The full set of entries below needs to be written out exactly.

%%

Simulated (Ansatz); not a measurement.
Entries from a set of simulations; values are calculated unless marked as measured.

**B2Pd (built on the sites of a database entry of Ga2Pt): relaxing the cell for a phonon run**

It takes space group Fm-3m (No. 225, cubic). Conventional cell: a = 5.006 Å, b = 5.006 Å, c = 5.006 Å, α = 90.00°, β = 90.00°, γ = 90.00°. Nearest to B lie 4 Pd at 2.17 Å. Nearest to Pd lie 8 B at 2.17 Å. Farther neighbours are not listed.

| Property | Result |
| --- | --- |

%%

**TASK RESULT**
Simulated (Ansatz); not a measurement.
Entries from a set of simulations; values are calculated unless marked as measured.

**B2Pd (built on the sites of a database entry of Ga2Pt): relaxing the cell for a phonon run**

It takes space group Fm-3m (No. 225, cubic). Conventional cell: a = 5.006 Å, b = 5.006 Å, c = 5.006 Å, α = 90.00°, β = 90.00°, γ = 90.00°. Nearest to B lie 4 Pd at 2.17 Å. Nearest to Pd lie 8 B at 2.17 Å. Farther neighbours are not listed.

| Property | Result |
| --- | --- |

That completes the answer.